Action item:
Among the lines of data below, reproduce only those from the one with "The parent structure" through the one with "(Cell as relaxed with PBE.)", exactly as they stand, both ends included.

Supplied information:
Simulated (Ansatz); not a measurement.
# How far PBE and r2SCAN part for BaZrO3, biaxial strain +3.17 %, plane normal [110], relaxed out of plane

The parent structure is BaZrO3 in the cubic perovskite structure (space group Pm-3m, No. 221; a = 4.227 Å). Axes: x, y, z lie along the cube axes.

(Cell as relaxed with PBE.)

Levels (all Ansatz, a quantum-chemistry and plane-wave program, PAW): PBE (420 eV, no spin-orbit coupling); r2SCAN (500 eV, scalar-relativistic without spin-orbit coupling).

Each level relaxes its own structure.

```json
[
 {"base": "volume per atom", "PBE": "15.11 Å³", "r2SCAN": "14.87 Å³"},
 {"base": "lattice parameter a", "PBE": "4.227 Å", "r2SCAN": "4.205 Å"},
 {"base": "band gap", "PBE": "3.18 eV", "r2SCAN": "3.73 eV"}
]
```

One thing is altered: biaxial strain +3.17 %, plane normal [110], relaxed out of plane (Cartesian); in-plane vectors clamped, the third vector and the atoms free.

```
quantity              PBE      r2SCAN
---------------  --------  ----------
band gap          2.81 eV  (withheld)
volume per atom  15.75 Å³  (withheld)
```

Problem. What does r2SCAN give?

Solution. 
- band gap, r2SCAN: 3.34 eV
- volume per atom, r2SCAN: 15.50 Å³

Response:
The parent structure is BaZrO3 in the cubic perovskite structure (space group Pm-3m, No. 221; a = 4.227 Å). Axes: x, y, z lie along the cube axes.

(Cell as relaxed with PBE.)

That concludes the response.